- _Exercise_:
The output is the lines below from the one with "# How the atoms sit in Mg₂Ge" through the one with "So the cell", both included, printed exactly and with no other line.

(Beginning of Extracted entries)

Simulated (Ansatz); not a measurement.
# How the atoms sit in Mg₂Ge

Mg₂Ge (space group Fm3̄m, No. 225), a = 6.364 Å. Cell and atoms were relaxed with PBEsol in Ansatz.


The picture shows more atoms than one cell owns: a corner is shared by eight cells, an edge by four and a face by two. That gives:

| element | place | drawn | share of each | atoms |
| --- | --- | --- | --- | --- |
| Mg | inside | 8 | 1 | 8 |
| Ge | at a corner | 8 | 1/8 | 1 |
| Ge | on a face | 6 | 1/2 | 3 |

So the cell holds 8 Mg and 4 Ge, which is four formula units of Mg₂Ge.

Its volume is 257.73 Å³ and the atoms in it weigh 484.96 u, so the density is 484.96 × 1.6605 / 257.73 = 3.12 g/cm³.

(End of Extracted entries)

- _Worked solution_:
# How the atoms sit in Mg₂Ge

Mg₂Ge (space group Fm3̄m, No. 225), a = 6.364 Å. Cell and atoms were relaxed with PBEsol in Ansatz.


The picture shows more atoms than one cell owns: a corner is shared by eight cells, an edge by four and a face by two. That gives:

| element | place | drawn | share of each | atoms |
| --- | --- | --- | --- | --- |
| Mg | inside | 8 | 1 | 8 |
| Ge | at a corner | 8 | 1/8 | 1 |
| Ge | on a face | 6 | 1/2 | 3 |

So the cell holds 8 Mg and 4 Ge, which is four formula units of Mg₂Ge.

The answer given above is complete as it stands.